- EXTRACTED ENTRIES -
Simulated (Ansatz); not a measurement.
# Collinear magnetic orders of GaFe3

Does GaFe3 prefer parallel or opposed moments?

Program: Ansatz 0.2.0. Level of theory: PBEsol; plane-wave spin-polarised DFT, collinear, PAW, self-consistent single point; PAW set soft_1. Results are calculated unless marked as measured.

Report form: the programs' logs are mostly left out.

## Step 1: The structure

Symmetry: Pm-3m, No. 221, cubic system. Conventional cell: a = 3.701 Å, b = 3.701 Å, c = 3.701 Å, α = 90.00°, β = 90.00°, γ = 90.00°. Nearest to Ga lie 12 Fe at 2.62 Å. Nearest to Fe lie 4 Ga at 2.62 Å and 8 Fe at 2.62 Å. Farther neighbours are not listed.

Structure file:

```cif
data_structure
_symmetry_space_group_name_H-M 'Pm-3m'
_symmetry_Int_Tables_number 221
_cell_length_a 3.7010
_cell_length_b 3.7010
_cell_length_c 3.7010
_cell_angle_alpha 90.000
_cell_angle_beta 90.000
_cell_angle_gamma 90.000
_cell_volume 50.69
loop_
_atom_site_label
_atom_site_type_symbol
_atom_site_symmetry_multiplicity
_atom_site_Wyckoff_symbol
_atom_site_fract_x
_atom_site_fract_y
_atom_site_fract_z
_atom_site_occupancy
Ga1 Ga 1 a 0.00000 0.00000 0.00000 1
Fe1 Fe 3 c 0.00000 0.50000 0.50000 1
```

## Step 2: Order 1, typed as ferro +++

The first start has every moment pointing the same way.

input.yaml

- WORK REQUEST -
Every record, from top to bottom, must be transcribed exactly.

- WRITTEN RESPONSE -
Simulated (Ansatz); not a measurement.
# Collinear magnetic orders of GaFe3

Does GaFe3 prefer parallel or opposed moments?

Program: Ansatz 0.2.0. Level of theory: PBEsol; plane-wave spin-polarised DFT, collinear, PAW, self-consistent single point; PAW set soft_1. Results are calculated unless marked as measured.

Report form: the programs' logs are mostly left out.

## Step 1: The structure

Symmetry: Pm-3m, No. 221, cubic system. Conventional cell: a = 3.701 Å, b = 3.701 Å, c = 3.701 Å, α = 90.00°, β = 90.00°, γ = 90.00°. Nearest to Ga lie 12 Fe at 2.62 Å. Nearest to Fe lie 4 Ga at 2.62 Å and 8 Fe at 2.62 Å. Farther neighbours are not listed.

Structure file:

```cif
data_structure
_symmetry_space_group_name_H-M 'Pm-3m'
_symmetry_Int_Tables_number 221
_cell_length_a 3.7010
_cell_length_b 3.7010
_cell_length_c 3.7010
_cell_angle_alpha 90.000
_cell_angle_beta 90.000
_cell_angle_gamma 90.000
_cell_volume 50.69
loop_
_atom_site_label
_atom_site_type_symbol
_atom_site_symmetry_multiplicity
_atom_site_Wyckoff_symbol
_atom_site_fract_x
_atom_site_fract_y
_atom_site_fract_z
_atom_site_occupancy
Ga1 Ga 1 a 0.00000 0.00000 0.00000 1
Fe1 Fe 3 c 0.00000 0.50000 0.50000 1
```

## Step 2: Order 1, typed as ferro +++

The first start has every moment pointing the same way.

input.yaml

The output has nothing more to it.